*BRIEF*
The answer must be the complete listing, copied exactly.

————

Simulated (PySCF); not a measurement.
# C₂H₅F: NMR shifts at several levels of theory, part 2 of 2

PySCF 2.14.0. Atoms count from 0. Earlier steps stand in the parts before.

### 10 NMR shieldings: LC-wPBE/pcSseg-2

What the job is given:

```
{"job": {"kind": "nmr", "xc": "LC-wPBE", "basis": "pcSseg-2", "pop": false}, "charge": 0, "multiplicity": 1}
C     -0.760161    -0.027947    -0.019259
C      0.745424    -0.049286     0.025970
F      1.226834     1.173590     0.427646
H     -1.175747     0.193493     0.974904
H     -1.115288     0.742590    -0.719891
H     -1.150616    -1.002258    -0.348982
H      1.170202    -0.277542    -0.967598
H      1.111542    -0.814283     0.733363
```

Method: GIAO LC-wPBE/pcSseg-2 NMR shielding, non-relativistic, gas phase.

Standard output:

————

*TASK RESPONSE*
Simulated (PySCF); not a measurement.
# C₂H₅F: NMR shifts at several levels of theory, part 2 of 2

PySCF 2.14.0. Atoms count from 0. Earlier steps stand in the parts before.

### 10 NMR shieldings: LC-wPBE/pcSseg-2

What the job is given:

```
{"job": {"kind": "nmr", "xc": "LC-wPBE", "basis": "pcSseg-2", "pop": false}, "charge": 0, "multiplicity": 1}
C     -0.760161    -0.027947    -0.019259
C      0.745424    -0.049286     0.025970
F      1.226834     1.173590     0.427646
H     -1.175747     0.193493     0.974904
H     -1.115288     0.742590    -0.719891
H     -1.150616    -1.002258    -0.348982
H      1.170202    -0.277542    -0.967598
H      1.111542    -0.814283     0.733363
```

Method: GIAO LC-wPBE/pcSseg-2 NMR shielding, non-relativistic, gas phase.

Standard output:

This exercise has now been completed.